+ + +
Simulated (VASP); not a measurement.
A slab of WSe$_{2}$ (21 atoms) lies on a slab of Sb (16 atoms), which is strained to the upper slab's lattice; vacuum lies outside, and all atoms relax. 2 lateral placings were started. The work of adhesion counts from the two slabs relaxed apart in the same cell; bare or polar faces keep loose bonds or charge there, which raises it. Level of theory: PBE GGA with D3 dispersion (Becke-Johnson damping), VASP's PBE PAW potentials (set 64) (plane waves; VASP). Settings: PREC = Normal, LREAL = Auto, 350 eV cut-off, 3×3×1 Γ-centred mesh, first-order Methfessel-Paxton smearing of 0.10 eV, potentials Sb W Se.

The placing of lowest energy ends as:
+ + +

▶ Requirement
The whole listing should be transcribed word for word.

▶ Expected answer
Simulated (VASP); not a measurement.
A slab of WSe$_{2}$ (21 atoms) lies on a slab of Sb (16 atoms), which is strained to the upper slab's lattice; vacuum lies outside, and all atoms relax. 2 lateral placings were started. The work of adhesion counts from the two slabs relaxed apart in the same cell; bare or polar faces keep loose bonds or charge there, which raises it. Level of theory: PBE GGA with D3 dispersion (Becke-Johnson damping), VASP's PBE PAW potentials (set 64) (plane waves; VASP). Settings: PREC = Normal, LREAL = Auto, 350 eV cut-off, 3×3×1 Γ-centred mesh, first-order Methfessel-Paxton smearing of 0.10 eV, potentials Sb W Se.

The placing of lowest energy ends as:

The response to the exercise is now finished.